--- Work instruction ---
Print the data in full, exactly as it reads.

--- Information given ---
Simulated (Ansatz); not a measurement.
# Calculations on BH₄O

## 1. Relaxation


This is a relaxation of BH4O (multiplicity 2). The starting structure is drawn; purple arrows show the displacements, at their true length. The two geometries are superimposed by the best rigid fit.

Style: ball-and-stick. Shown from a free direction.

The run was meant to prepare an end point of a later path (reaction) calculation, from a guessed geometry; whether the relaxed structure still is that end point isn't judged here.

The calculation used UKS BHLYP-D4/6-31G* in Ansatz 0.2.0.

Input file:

--- Task answer ---
Simulated (Ansatz); not a measurement.
# Calculations on BH₄O

## 1. Relaxation


This is a relaxation of BH4O (multiplicity 2). The starting structure is drawn; purple arrows show the displacements, at their true length. The two geometries are superimposed by the best rigid fit.

Style: ball-and-stick. Shown from a free direction.

The run was meant to prepare an end point of a later path (reaction) calculation, from a guessed geometry; whether the relaxed structure still is that end point isn't judged here.

The calculation used UKS BHLYP-D4/6-31G* in Ansatz 0.2.0.

Input file:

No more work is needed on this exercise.